Task item:
Return every record below exactly.

Extracted records:
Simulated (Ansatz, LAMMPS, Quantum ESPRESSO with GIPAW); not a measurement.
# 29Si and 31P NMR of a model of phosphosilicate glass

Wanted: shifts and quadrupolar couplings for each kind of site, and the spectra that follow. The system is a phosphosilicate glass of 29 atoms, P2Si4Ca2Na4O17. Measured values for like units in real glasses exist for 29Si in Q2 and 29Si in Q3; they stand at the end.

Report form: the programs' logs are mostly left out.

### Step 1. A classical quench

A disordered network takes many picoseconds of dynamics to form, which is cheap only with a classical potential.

Written answer:
Simulated (Ansatz, LAMMPS, Quantum ESPRESSO with GIPAW); not a measurement.
# 29Si and 31P NMR of a model of phosphosilicate glass

Wanted: shifts and quadrupolar couplings for each kind of site, and the spectra that follow. The system is a phosphosilicate glass of 29 atoms, P2Si4Ca2Na4O17. Measured values for like units in real glasses exist for 29Si in Q2 and 29Si in Q3; they stand at the end.

Report form: the programs' logs are mostly left out.

### Step 1. A classical quench

A disordered network takes many picoseconds of dynamics to form, which is cheap only with a classical potential.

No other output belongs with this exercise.